__Assignment__
Exactly the lines starting at the line containing "381 | 390 |" and ending at the line containing "Each column comes" are to be written out from the listing below, both included.

Start of Block

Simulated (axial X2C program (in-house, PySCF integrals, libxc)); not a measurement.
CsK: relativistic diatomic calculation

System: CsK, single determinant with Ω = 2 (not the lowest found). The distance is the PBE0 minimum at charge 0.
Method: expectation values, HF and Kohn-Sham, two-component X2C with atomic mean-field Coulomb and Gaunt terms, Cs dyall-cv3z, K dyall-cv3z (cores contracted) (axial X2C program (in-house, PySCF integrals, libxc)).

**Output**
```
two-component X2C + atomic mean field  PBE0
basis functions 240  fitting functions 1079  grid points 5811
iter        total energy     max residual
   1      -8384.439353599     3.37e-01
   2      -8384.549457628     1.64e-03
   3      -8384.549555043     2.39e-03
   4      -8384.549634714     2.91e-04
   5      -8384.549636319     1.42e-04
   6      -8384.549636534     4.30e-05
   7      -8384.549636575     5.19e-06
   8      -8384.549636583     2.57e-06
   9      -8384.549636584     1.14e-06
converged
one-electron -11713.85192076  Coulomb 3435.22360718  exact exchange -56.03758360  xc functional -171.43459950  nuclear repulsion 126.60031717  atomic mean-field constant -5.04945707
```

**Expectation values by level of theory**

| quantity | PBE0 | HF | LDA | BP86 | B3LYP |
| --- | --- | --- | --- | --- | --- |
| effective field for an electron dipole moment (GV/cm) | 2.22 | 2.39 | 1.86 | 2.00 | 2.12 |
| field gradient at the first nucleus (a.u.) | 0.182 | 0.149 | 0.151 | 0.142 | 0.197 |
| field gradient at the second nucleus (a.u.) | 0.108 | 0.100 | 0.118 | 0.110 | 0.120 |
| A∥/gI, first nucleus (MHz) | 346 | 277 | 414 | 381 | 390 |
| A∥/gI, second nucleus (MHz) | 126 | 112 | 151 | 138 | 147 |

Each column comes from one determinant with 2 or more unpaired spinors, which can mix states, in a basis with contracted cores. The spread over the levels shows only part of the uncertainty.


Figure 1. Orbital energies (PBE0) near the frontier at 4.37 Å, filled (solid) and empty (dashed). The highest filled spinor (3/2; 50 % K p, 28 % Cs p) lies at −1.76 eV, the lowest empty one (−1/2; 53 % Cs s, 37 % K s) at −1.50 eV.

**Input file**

End of Block

__Written response__
| A∥/gI, first nucleus (MHz) | 346 | 277 | 414 | 381 | 390 |
| A∥/gI, second nucleus (MHz) | 126 | 112 | 151 | 138 | 147 |

Each column comes from one determinant with 2 or more unpaired spinors, which can mix states, in a basis with contracted cores. The spread over the levels shows only part of the uncertainty.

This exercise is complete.